==========
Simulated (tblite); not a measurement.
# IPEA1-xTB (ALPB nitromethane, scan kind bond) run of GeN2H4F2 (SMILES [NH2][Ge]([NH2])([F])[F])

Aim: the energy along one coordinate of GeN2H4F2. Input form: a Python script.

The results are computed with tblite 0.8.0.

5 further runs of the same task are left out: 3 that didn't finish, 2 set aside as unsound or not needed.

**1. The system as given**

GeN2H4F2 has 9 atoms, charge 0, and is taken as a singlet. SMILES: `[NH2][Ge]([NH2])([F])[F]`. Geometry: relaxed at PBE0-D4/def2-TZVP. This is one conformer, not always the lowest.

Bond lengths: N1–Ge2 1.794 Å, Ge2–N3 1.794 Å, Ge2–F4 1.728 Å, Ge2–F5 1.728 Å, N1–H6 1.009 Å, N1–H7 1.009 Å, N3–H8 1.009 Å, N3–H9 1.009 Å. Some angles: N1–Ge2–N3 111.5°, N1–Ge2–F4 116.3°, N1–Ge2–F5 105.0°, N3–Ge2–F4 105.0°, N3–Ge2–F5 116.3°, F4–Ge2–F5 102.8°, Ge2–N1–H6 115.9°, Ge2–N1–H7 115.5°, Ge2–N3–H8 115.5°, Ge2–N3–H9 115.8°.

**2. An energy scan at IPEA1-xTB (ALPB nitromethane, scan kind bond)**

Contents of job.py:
==========

## ASSIGNMENT
Repeat every line exactly, starting with the first line of the entries, and stop once the line containing "scan kind bond)**" has been given.

## WRITTEN SOLUTION
Simulated (tblite); not a measurement.
# IPEA1-xTB (ALPB nitromethane, scan kind bond) run of GeN2H4F2 (SMILES [NH2][Ge]([NH2])([F])[F])

Aim: the energy along one coordinate of GeN2H4F2. Input form: a Python script.

The results are computed with tblite 0.8.0.

5 further runs of the same task are left out: 3 that didn't finish, 2 set aside as unsound or not needed.

**1. The system as given**

GeN2H4F2 has 9 atoms, charge 0, and is taken as a singlet. SMILES: `[NH2][Ge]([NH2])([F])[F]`. Geometry: relaxed at PBE0-D4/def2-TZVP. This is one conformer, not always the lowest.

Bond lengths: N1–Ge2 1.794 Å, Ge2–N3 1.794 Å, Ge2–F4 1.728 Å, Ge2–F5 1.728 Å, N1–H6 1.009 Å, N1–H7 1.009 Å, N3–H8 1.009 Å, N3–H9 1.009 Å. Some angles: N1–Ge2–N3 111.5°, N1–Ge2–F4 116.3°, N1–Ge2–F5 105.0°, N3–Ge2–F4 105.0°, N3–Ge2–F5 116.3°, F4–Ge2–F5 102.8°, Ge2–N1–H6 115.9°, Ge2–N1–H7 115.5°, Ge2–N3–H8 115.5°, Ge2–N3–H9 115.8°.

**2. An energy scan at IPEA1-xTB (ALPB nitromethane, scan kind bond)**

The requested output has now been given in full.